■ WORK REQUEST: A verbatim reproduction of the lines below, from the line containing "Hardware: 1 thread" through the line containing "of this run.", both ends included, is the whole required output.

■ RECORDS PROVIDED:
***
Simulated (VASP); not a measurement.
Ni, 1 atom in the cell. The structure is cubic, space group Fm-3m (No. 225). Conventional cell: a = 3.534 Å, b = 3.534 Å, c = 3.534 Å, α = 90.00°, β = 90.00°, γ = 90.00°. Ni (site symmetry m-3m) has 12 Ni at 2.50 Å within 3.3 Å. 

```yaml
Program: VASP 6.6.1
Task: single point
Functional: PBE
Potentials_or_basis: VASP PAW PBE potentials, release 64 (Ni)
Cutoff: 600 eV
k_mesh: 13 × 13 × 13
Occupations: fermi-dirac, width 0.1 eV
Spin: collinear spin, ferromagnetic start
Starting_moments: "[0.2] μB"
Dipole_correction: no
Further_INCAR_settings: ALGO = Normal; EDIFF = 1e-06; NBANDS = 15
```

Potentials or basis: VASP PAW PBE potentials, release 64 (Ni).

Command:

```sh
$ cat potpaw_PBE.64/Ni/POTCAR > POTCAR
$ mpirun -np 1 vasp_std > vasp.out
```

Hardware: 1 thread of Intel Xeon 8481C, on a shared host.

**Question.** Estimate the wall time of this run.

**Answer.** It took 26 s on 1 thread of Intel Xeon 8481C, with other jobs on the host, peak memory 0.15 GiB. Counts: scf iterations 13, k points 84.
***

■ EXERCISE RESPONSE:
Hardware: 1 thread of Intel Xeon 8481C, on a shared host.

**Question.** Estimate the wall time of this run.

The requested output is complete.